Until you reach the line containing "[Hosts, paths, dates, database", reproduce each line of the listing exactly, please, and include that line as well.

◇ ◇ ◇

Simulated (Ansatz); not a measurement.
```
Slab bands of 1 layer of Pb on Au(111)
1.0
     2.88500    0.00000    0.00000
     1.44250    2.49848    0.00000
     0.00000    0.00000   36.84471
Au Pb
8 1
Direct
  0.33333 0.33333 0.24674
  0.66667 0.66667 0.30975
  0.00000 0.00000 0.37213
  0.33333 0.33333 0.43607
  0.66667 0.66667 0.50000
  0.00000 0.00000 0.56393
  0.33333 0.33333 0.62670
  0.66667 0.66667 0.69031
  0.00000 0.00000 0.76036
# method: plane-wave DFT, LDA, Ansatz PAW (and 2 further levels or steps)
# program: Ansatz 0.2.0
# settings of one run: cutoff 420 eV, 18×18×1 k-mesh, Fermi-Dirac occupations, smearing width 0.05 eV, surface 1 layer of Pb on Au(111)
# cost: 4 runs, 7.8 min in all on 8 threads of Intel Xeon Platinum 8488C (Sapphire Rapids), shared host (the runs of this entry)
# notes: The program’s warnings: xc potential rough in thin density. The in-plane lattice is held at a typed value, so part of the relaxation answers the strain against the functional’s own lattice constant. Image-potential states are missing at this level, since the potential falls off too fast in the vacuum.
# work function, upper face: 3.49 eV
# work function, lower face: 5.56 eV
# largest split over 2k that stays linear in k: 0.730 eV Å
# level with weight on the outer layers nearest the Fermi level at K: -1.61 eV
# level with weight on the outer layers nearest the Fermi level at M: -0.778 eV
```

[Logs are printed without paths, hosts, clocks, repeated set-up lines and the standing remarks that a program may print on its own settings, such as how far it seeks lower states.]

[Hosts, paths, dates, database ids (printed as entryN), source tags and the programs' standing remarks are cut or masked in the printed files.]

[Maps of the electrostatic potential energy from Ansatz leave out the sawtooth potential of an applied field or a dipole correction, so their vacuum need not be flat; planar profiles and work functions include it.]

◇ ◇ ◇

*WRITTEN RESPONSE*:
Simulated (Ansatz); not a measurement.
```
Slab bands of 1 layer of Pb on Au(111)
1.0
     2.88500    0.00000    0.00000
     1.44250    2.49848    0.00000
     0.00000    0.00000   36.84471
Au Pb
8 1
Direct
  0.33333 0.33333 0.24674
  0.66667 0.66667 0.30975
  0.00000 0.00000 0.37213
  0.33333 0.33333 0.43607
  0.66667 0.66667 0.50000
  0.00000 0.00000 0.56393
  0.33333 0.33333 0.62670
  0.66667 0.66667 0.69031
  0.00000 0.00000 0.76036
# method: plane-wave DFT, LDA, Ansatz PAW (and 2 further levels or steps)
# program: Ansatz 0.2.0
# settings of one run: cutoff 420 eV, 18×18×1 k-mesh, Fermi-Dirac occupations, smearing width 0.05 eV, surface 1 layer of Pb on Au(111)
# cost: 4 runs, 7.8 min in all on 8 threads of Intel Xeon Platinum 8488C (Sapphire Rapids), shared host (the runs of this entry)
# notes: The program’s warnings: xc potential rough in thin density. The in-plane lattice is held at a typed value, so part of the relaxation answers the strain against the functional’s own lattice constant. Image-potential states are missing at this level, since the potential falls off too fast in the vacuum.
# work function, upper face: 3.49 eV
# work function, lower face: 5.56 eV
# largest split over 2k that stays linear in k: 0.730 eV Å
# level with weight on the outer layers nearest the Fermi level at K: -1.61 eV
# level with weight on the outer layers nearest the Fermi level at M: -0.778 eV
```

[Logs are printed without paths, hosts, clocks, repeated set-up lines and the standing remarks that a program may print on its own settings, such as how far it seeks lower states.]

[Hosts, paths, dates, database ids (printed as entryN), source tags and the programs' standing remarks are cut or masked in the printed files.]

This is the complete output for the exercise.